__Activity__. Below this line is the material. Write out only its lines from the one containing "C8H16 has 24" through the one containing "## 2. A single-point", both kept, exactly.

==== Data excerpts
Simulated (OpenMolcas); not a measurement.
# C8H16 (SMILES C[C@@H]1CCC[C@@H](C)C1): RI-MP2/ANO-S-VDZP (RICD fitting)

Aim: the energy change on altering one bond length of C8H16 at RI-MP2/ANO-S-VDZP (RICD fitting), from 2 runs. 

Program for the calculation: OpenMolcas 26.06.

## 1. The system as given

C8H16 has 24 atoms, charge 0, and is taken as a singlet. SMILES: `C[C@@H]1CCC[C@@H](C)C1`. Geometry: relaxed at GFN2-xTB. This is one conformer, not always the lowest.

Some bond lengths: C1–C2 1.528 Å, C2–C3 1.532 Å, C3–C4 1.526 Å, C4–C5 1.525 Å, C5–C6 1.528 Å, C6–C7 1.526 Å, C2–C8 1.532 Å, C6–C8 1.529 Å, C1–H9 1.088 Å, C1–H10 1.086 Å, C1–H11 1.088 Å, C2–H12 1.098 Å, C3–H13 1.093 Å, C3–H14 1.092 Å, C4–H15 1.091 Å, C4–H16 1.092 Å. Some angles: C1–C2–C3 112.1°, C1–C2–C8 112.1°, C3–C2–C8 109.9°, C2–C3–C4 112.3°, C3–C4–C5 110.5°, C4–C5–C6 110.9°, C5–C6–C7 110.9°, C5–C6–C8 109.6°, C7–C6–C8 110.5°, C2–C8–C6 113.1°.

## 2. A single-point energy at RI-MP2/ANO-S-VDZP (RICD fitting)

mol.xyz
========

__Response box__.
C8H16 has 24 atoms, charge 0, and is taken as a singlet. SMILES: `C[C@@H]1CCC[C@@H](C)C1`. Geometry: relaxed at GFN2-xTB. This is one conformer, not always the lowest.

Some bond lengths: C1–C2 1.528 Å, C2–C3 1.532 Å, C3–C4 1.526 Å, C4–C5 1.525 Å, C5–C6 1.528 Å, C6–C7 1.526 Å, C2–C8 1.532 Å, C6–C8 1.529 Å, C1–H9 1.088 Å, C1–H10 1.086 Å, C1–H11 1.088 Å, C2–H12 1.098 Å, C3–H13 1.093 Å, C3–H14 1.092 Å, C4–H15 1.091 Å, C4–H16 1.092 Å. Some angles: C1–C2–C3 112.1°, C1–C2–C8 112.1°, C3–C2–C8 109.9°, C2–C3–C4 112.3°, C3–C4–C5 110.5°, C4–C5–C6 110.9°, C5–C6–C7 110.9°, C5–C6–C8 109.6°, C7–C6–C8 110.5°, C2–C8–C6 113.1°.

## 2. A single-point energy at RI-MP2/ANO-S-VDZP (RICD fitting)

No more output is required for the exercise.